+---+

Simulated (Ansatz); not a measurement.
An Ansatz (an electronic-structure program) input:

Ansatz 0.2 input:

+---+

Requirement
The entries above should be copied out exactly, with none left out.

Task solution
Simulated (Ansatz); not a measurement.
An Ansatz (an electronic-structure program) input:

Ansatz 0.2 input:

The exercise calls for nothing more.